(Requirement)
Give the lines of the material verbatim, from the first line to the line with "0.6667 | 0.89 |", including both.

/---
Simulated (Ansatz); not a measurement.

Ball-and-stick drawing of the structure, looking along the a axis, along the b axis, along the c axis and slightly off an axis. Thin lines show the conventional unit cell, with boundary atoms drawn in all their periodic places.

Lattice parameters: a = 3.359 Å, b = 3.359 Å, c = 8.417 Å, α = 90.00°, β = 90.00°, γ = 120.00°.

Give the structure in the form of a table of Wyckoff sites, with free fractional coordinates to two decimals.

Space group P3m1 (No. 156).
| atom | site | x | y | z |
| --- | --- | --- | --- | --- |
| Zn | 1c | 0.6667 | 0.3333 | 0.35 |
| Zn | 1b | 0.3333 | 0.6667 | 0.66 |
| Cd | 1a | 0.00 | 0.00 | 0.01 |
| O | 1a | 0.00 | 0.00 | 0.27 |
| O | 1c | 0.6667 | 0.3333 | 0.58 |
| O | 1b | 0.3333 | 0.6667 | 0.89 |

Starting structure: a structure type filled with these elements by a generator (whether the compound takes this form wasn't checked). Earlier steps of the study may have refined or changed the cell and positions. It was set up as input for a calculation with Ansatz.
\---

(Exercise response)
Simulated (Ansatz); not a measurement.

Ball-and-stick drawing of the structure, looking along the a axis, along the b axis, along the c axis and slightly off an axis. Thin lines show the conventional unit cell, with boundary atoms drawn in all their periodic places.

Lattice parameters: a = 3.359 Å, b = 3.359 Å, c = 8.417 Å, α = 90.00°, β = 90.00°, γ = 120.00°.

Give the structure in the form of a table of Wyckoff sites, with free fractional coordinates to two decimals.

Space group P3m1 (No. 156).
| atom | site | x | y | z |
| --- | --- | --- | --- | --- |
| Zn | 1c | 0.6667 | 0.3333 | 0.35 |
| Zn | 1b | 0.3333 | 0.6667 | 0.66 |
| Cd | 1a | 0.00 | 0.00 | 0.01 |
| O | 1a | 0.00 | 0.00 | 0.27 |
| O | 1c | 0.6667 | 0.3333 | 0.58 |
| O | 1b | 0.3333 | 0.6667 | 0.89 |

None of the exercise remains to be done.